### Dataset records
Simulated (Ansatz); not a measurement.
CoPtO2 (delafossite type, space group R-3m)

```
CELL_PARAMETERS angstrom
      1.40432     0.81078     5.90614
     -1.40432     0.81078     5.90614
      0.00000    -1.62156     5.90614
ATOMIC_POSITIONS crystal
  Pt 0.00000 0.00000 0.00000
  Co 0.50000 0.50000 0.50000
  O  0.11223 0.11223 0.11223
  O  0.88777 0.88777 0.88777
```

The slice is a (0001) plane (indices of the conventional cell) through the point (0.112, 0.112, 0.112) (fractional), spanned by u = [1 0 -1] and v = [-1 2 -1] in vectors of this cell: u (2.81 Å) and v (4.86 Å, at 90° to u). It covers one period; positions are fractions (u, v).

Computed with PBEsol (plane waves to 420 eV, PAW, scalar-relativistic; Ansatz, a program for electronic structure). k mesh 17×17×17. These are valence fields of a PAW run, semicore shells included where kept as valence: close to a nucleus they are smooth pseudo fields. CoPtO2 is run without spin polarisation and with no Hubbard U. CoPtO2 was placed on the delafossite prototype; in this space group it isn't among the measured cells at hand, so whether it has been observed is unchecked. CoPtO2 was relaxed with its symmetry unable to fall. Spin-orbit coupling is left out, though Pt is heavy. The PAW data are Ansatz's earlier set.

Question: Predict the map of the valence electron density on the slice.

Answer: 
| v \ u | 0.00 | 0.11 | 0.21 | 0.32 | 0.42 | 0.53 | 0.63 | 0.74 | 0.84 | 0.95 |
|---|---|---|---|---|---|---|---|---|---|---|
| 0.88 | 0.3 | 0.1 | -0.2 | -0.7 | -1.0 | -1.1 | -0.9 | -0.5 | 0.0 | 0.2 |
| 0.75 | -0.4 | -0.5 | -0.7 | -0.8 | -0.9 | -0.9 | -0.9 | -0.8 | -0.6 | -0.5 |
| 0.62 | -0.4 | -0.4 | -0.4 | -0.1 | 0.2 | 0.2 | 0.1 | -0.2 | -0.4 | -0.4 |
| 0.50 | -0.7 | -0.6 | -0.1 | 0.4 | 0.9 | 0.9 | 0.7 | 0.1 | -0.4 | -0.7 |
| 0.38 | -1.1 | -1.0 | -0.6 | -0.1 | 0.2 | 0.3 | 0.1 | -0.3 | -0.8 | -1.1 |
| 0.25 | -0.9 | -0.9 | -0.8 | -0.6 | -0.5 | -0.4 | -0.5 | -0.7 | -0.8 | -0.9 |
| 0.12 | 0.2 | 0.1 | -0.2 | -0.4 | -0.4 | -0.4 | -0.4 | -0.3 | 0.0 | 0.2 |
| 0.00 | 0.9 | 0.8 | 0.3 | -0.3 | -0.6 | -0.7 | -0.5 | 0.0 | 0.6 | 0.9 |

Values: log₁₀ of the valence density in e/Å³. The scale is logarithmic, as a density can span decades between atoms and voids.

### Work order
With the first line being the one containing "0.1 | -0.4 | -0.7 |" and the last line the one containing "0.0 | 0.6 | 0.9 |", transcribe exactly the lines above that fall in that range.

### Answer area
| 0.50 | -0.7 | -0.6 | -0.1 | 0.4 | 0.9 | 0.9 | 0.7 | 0.1 | -0.4 | -0.7 |
| 0.38 | -1.1 | -1.0 | -0.6 | -0.1 | 0.2 | 0.3 | 0.1 | -0.3 | -0.8 | -1.1 |
| 0.25 | -0.9 | -0.9 | -0.8 | -0.6 | -0.5 | -0.4 | -0.5 | -0.7 | -0.8 | -0.9 |
| 0.12 | 0.2 | 0.1 | -0.2 | -0.4 | -0.4 | -0.4 | -0.4 | -0.3 | 0.0 | 0.2 |
| 0.00 | 0.9 | 0.8 | 0.3 | -0.3 | -0.6 | -0.7 | -0.5 | 0.0 | 0.6 | 0.9 |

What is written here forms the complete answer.